- **Data excerpts**
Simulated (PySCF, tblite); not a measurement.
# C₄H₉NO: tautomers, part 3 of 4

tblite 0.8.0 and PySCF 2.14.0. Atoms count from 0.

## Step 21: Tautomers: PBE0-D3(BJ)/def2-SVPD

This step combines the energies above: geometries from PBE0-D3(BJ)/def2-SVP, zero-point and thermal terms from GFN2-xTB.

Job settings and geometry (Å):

- **Required action**
Retype exactly the lines above, from the one with "tblite 0.8.0 and" through the one with "This step combines", inclusive.

- **Response box**
tblite 0.8.0 and PySCF 2.14.0. Atoms count from 0.

## Step 21: Tautomers: PBE0-D3(BJ)/def2-SVPD

This step combines the energies above: geometries from PBE0-D3(BJ)/def2-SVP, zero-point and thermal terms from GFN2-xTB.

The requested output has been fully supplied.